# [Activity]
All entries below must be given again word for word.

☆ ☆ ☆ ☆ ☆ ☆ ☆

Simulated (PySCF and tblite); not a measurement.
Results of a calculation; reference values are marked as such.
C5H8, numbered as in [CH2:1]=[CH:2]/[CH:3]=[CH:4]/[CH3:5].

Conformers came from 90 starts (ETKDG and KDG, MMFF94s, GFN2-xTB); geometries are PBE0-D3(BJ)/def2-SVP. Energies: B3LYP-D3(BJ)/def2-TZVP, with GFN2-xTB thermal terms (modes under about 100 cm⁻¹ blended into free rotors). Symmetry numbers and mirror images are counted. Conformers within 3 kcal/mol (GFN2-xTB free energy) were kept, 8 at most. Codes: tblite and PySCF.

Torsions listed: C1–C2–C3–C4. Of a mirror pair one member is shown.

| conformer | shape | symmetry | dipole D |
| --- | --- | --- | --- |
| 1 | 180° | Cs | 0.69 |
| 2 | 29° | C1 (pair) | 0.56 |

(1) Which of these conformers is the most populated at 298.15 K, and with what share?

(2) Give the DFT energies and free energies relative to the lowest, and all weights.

☆ ☆ ☆ ☆ ☆ ☆ ☆

# [Task output]
Simulated (PySCF and tblite); not a measurement.
Results of a calculation; reference values are marked as such.
C5H8, numbered as in [CH2:1]=[CH:2]/[CH:3]=[CH:4]/[CH3:5].

Conformers came from 90 starts (ETKDG and KDG, MMFF94s, GFN2-xTB); geometries are PBE0-D3(BJ)/def2-SVP. Energies: B3LYP-D3(BJ)/def2-TZVP, with GFN2-xTB thermal terms (modes under about 100 cm⁻¹ blended into free rotors). Symmetry numbers and mirror images are counted. Conformers within 3 kcal/mol (GFN2-xTB free energy) were kept, 8 at most. Codes: tblite and PySCF.

Torsions listed: C1–C2–C3–C4. Of a mirror pair one member is shown.

| conformer | shape | symmetry | dipole D |
| --- | --- | --- | --- |
| 1 | 180° | Cs | 0.69 |
| 2 | 29° | C1 (pair) | 0.56 |

(1) Which of these conformers is the most populated at 298.15 K, and with what share?

(2) Give the DFT energies and free energies relative to the lowest, and all weights.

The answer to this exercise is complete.